_Dataset records_.
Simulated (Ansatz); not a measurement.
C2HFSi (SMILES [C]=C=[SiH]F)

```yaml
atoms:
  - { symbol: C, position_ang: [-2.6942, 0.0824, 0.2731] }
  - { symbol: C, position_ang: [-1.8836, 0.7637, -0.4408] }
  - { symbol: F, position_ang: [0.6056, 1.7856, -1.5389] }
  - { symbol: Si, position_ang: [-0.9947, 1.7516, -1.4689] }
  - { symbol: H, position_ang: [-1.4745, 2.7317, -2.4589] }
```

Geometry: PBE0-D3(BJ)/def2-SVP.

_Assignment_.
Would you be able to transcribe every line of the data exactly?

_Task response_.
Simulated (Ansatz); not a measurement.
C2HFSi (SMILES [C]=C=[SiH]F)

```yaml
atoms:
  - { symbol: C, position_ang: [-2.6942, 0.0824, 0.2731] }
  - { symbol: C, position_ang: [-1.8836, 0.7637, -0.4408] }
  - { symbol: F, position_ang: [0.6056, 1.7856, -1.5389] }
  - { symbol: Si, position_ang: [-0.9947, 1.7516, -1.4689] }
  - { symbol: H, position_ang: [-1.4745, 2.7317, -2.4589] }
```

Geometry: PBE0-D3(BJ)/def2-SVP.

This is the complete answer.